[Work order]: Below are some records; each one is to be set down again exactly.

[Start of Attachment]

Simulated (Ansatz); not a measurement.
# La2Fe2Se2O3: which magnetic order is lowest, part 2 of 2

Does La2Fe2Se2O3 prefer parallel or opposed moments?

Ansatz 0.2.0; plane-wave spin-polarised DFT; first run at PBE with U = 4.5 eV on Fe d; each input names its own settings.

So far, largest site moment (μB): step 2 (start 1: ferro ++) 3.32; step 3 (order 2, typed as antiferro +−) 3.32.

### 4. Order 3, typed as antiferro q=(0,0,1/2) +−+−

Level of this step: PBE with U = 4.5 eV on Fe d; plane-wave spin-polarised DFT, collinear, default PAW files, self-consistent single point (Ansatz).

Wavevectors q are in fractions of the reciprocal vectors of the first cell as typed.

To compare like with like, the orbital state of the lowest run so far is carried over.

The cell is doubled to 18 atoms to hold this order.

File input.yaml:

[End of Attachment]

[Response area]:
Simulated (Ansatz); not a measurement.
# La2Fe2Se2O3: which magnetic order is lowest, part 2 of 2

Does La2Fe2Se2O3 prefer parallel or opposed moments?

Ansatz 0.2.0; plane-wave spin-polarised DFT; first run at PBE with U = 4.5 eV on Fe d; each input names its own settings.

So far, largest site moment (μB): step 2 (start 1: ferro ++) 3.32; step 3 (order 2, typed as antiferro +−) 3.32.

### 4. Order 3, typed as antiferro q=(0,0,1/2) +−+−

Level of this step: PBE with U = 4.5 eV on Fe d; plane-wave spin-polarised DFT, collinear, default PAW files, self-consistent single point (Ansatz).

Wavevectors q are in fractions of the reciprocal vectors of the first cell as typed.

To compare like with like, the orbital state of the lowest run so far is carried over.

The cell is doubled to 18 atoms to hold this order.

File input.yaml:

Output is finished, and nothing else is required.